---------------

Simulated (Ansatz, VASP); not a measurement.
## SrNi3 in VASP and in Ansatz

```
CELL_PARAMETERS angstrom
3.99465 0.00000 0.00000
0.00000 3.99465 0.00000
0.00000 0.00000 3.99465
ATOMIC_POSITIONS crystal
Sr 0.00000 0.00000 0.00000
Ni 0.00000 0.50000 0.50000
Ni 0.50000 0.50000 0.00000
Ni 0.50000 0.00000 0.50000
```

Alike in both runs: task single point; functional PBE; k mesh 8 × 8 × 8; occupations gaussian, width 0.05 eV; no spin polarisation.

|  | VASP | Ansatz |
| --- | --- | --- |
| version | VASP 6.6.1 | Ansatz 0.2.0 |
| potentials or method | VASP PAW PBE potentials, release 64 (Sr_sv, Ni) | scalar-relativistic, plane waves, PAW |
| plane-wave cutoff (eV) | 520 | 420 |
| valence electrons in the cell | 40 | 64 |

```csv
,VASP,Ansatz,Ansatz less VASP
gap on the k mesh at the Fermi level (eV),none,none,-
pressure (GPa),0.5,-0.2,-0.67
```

---------------

Each entry above must be repeated exactly, with nothing dropped.

**Exercise solution**
Simulated (Ansatz, VASP); not a measurement.
## SrNi3 in VASP and in Ansatz

```
CELL_PARAMETERS angstrom
3.99465 0.00000 0.00000
0.00000 3.99465 0.00000
0.00000 0.00000 3.99465
ATOMIC_POSITIONS crystal
Sr 0.00000 0.00000 0.00000
Ni 0.00000 0.50000 0.50000
Ni 0.50000 0.50000 0.00000
Ni 0.50000 0.00000 0.50000
```

Alike in both runs: task single point; functional PBE; k mesh 8 × 8 × 8; occupations gaussian, width 0.05 eV; no spin polarisation.

|  | VASP | Ansatz |
| --- | --- | --- |
| version | VASP 6.6.1 | Ansatz 0.2.0 |
| potentials or method | VASP PAW PBE potentials, release 64 (Sr_sv, Ni) | scalar-relativistic, plane waves, PAW |
| plane-wave cutoff (eV) | 520 | 420 |
| valence electrons in the cell | 40 | 64 |

```csv
,VASP,Ansatz,Ansatz less VASP
gap on the k mesh at the Fermi level (eV),none,none,-
pressure (GPa),0.5,-0.2,-0.67
```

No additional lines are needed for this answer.